#### Work item:
Each record below needs to be written out exactly as it appears.

#### Records supplied:
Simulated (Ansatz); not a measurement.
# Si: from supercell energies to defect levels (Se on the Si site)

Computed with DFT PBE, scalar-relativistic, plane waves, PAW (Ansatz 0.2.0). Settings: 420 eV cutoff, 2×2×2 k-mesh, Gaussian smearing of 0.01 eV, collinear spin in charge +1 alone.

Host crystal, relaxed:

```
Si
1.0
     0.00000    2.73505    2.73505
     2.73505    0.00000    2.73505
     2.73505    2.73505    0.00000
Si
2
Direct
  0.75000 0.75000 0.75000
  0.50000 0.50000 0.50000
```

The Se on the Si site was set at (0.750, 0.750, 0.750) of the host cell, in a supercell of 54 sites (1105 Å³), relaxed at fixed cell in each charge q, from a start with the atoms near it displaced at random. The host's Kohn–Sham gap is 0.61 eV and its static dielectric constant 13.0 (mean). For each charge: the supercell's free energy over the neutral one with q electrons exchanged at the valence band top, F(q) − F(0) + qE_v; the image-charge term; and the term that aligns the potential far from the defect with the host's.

#### Problem solution:
Simulated (Ansatz); not a measurement.
# Si: from supercell energies to defect levels (Se on the Si site)

Computed with DFT PBE, scalar-relativistic, plane waves, PAW (Ansatz 0.2.0). Settings: 420 eV cutoff, 2×2×2 k-mesh, Gaussian smearing of 0.01 eV, collinear spin in charge +1 alone.

Host crystal, relaxed:

```
Si
1.0
     0.00000    2.73505    2.73505
     2.73505    0.00000    2.73505
     2.73505    2.73505    0.00000
Si
2
Direct
  0.75000 0.75000 0.75000
  0.50000 0.50000 0.50000
```

The Se on the Si site was set at (0.750, 0.750, 0.750) of the host cell, in a supercell of 54 sites (1105 Å³), relaxed at fixed cell in each charge q, from a start with the atoms near it displaced at random. The host's Kohn–Sham gap is 0.61 eV and its static dielectric constant 13.0 (mean). For each charge: the supercell's free energy over the neutral one with q electrons exchanged at the valence band top, F(q) − F(0) + qE_v; the image-charge term; and the term that aligns the potential far from the defect with the host's.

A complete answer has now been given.